● **Assignment**: Output the entries that follow, word for word.

● **Available data**:
****************

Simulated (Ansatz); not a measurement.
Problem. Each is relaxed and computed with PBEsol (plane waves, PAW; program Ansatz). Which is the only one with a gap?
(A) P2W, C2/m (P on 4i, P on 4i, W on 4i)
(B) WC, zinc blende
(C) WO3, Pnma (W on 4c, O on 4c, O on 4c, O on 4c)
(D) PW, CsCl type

****************

● **Your solution**:
Simulated (Ansatz); not a measurement.
Problem. Each is relaxed and computed with PBEsol (plane waves, PAW; program Ansatz). Which is the only one with a gap?
(A) P2W, C2/m (P on 4i, P on 4i, W on 4i)
(B) WC, zinc blende
(C) WO3, Pnma (W on 4c, O on 4c, O on 4c, O on 4c)
(D) PW, CsCl type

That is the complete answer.